> **Assignment**
Using the entries that follow, write out the line containing "Level of theory: tblite, GFN2-xTB", the line containing "the end point?**", and every line between them, exactly and nothing else.

> **Entries supplied**
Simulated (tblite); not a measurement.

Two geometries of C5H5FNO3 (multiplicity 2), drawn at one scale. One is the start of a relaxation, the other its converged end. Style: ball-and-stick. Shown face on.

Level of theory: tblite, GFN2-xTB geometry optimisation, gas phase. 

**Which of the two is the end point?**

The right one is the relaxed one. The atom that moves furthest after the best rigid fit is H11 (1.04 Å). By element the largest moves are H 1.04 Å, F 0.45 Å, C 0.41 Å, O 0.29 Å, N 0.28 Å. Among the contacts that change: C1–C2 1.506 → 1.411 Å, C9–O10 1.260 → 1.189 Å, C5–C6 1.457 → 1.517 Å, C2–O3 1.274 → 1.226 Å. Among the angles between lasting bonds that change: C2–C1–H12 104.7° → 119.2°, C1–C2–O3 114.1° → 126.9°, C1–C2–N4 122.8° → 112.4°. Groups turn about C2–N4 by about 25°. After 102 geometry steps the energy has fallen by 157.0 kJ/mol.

> **Answer section**
Level of theory: tblite, GFN2-xTB geometry optimisation, gas phase. 

**Which of the two is the end point?**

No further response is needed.